Data section:
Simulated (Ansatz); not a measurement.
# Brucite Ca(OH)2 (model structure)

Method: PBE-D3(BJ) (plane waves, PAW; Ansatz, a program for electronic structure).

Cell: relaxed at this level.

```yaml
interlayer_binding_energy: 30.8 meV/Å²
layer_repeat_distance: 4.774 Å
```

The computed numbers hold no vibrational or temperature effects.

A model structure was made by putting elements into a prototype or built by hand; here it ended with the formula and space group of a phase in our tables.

Action item: Each of the records should be written out again, exactly as it reads.

Exercise answer:
Simulated (Ansatz); not a measurement.
# Brucite Ca(OH)2 (model structure)

Method: PBE-D3(BJ) (plane waves, PAW; Ansatz, a program for electronic structure).

Cell: relaxed at this level.

```yaml
interlayer_binding_energy: 30.8 meV/Å²
layer_repeat_distance: 4.774 Å
```

The computed numbers hold no vibrational or temperature effects.

A model structure was made by putting elements into a prototype or built by hand; here it ended with the formula and space group of a phase in our tables.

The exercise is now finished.